### ASSIGNED TASK
Give back the entries exactly, ending with the "Moved along: ecutrho." line.

<<<<
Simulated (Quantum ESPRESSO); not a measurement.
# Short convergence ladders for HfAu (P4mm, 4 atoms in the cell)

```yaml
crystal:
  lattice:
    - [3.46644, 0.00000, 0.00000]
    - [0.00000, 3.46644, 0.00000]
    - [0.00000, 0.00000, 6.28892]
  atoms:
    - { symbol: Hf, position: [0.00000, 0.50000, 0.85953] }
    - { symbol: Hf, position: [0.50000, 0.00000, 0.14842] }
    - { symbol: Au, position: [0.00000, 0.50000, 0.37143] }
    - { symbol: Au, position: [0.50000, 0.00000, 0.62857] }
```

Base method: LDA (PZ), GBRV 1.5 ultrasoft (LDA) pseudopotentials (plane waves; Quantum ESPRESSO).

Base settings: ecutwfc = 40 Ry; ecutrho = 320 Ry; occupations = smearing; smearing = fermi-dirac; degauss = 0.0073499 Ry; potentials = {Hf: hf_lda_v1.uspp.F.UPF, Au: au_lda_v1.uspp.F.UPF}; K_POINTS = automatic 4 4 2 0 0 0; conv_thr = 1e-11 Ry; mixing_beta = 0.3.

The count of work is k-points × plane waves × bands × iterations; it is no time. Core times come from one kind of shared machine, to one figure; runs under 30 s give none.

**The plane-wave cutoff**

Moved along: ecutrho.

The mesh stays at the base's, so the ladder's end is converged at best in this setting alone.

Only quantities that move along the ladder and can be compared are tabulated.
>>>>

### PROBLEM SOLUTION
Simulated (Quantum ESPRESSO); not a measurement.
# Short convergence ladders for HfAu (P4mm, 4 atoms in the cell)

```yaml
crystal:
  lattice:
    - [3.46644, 0.00000, 0.00000]
    - [0.00000, 3.46644, 0.00000]
    - [0.00000, 0.00000, 6.28892]
  atoms:
    - { symbol: Hf, position: [0.00000, 0.50000, 0.85953] }
    - { symbol: Hf, position: [0.50000, 0.00000, 0.14842] }
    - { symbol: Au, position: [0.00000, 0.50000, 0.37143] }
    - { symbol: Au, position: [0.50000, 0.00000, 0.62857] }
```

Base method: LDA (PZ), GBRV 1.5 ultrasoft (LDA) pseudopotentials (plane waves; Quantum ESPRESSO).

Base settings: ecutwfc = 40 Ry; ecutrho = 320 Ry; occupations = smearing; smearing = fermi-dirac; degauss = 0.0073499 Ry; potentials = {Hf: hf_lda_v1.uspp.F.UPF, Au: au_lda_v1.uspp.F.UPF}; K_POINTS = automatic 4 4 2 0 0 0; conv_thr = 1e-11 Ry; mixing_beta = 0.3.

The count of work is k-points × plane waves × bands × iterations; it is no time. Core times come from one kind of shared machine, to one figure; runs under 30 s give none.

**The plane-wave cutoff**

Moved along: ecutrho.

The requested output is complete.